(Work task): Repeat the material in full. Keep every line exactly as it is.

━━━━
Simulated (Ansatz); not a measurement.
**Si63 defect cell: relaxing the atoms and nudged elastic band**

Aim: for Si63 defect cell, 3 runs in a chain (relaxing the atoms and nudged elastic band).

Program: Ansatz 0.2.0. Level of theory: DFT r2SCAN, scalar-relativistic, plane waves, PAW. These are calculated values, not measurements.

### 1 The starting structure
━━━━

(Response area):
Simulated (Ansatz); not a measurement.
**Si63 defect cell: relaxing the atoms and nudged elastic band**

Aim: for Si63 defect cell, 3 runs in a chain (relaxing the atoms and nudged elastic band).

Program: Ansatz 0.2.0. Level of theory: DFT r2SCAN, scalar-relativistic, plane waves, PAW. These are calculated values, not measurements.

### 1 The starting structure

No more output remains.